*Brief*
The records that follow should be copied in full, exactly as they read.

*Provided material*
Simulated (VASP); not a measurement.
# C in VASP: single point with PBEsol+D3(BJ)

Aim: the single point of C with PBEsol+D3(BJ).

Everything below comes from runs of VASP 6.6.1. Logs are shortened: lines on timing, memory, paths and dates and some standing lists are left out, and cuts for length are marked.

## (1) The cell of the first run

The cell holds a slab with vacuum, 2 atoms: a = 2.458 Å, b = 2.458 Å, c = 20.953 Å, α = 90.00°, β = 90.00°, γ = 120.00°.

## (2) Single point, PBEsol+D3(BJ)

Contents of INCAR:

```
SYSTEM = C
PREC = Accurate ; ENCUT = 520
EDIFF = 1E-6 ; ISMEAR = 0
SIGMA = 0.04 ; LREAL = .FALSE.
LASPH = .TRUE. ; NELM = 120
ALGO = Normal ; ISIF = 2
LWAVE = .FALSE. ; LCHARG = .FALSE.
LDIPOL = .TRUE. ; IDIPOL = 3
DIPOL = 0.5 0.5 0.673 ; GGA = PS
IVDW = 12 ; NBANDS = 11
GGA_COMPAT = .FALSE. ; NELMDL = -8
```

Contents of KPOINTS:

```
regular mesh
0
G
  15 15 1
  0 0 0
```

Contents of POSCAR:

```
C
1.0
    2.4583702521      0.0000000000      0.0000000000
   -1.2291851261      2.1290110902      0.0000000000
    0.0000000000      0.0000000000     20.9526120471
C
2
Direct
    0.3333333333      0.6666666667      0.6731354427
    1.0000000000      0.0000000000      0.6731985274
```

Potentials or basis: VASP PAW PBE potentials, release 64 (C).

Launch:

*Task result*
Simulated (VASP); not a measurement.
# C in VASP: single point with PBEsol+D3(BJ)

Aim: the single point of C with PBEsol+D3(BJ).

Everything below comes from runs of VASP 6.6.1. Logs are shortened: lines on timing, memory, paths and dates and some standing lists are left out, and cuts for length are marked.

## (1) The cell of the first run

The cell holds a slab with vacuum, 2 atoms: a = 2.458 Å, b = 2.458 Å, c = 20.953 Å, α = 90.00°, β = 90.00°, γ = 120.00°.

## (2) Single point, PBEsol+D3(BJ)

Contents of INCAR:

```
SYSTEM = C
PREC = Accurate ; ENCUT = 520
EDIFF = 1E-6 ; ISMEAR = 0
SIGMA = 0.04 ; LREAL = .FALSE.
LASPH = .TRUE. ; NELM = 120
ALGO = Normal ; ISIF = 2
LWAVE = .FALSE. ; LCHARG = .FALSE.
LDIPOL = .TRUE. ; IDIPOL = 3
DIPOL = 0.5 0.5 0.673 ; GGA = PS
IVDW = 12 ; NBANDS = 11
GGA_COMPAT = .FALSE. ; NELMDL = -8
```

Contents of KPOINTS:

```
regular mesh
0
G
  15 15 1
  0 0 0
```

Contents of POSCAR:

```
C
1.0
    2.4583702521      0.0000000000      0.0000000000
   -1.2291851261      2.1290110902      0.0000000000
    0.0000000000      0.0000000000     20.9526120471
C
2
Direct
    0.3333333333      0.6666666667      0.6731354427
    1.0000000000      0.0000000000      0.6731985274
```

Potentials or basis: VASP PAW PBE potentials, release 64 (C).

Launch:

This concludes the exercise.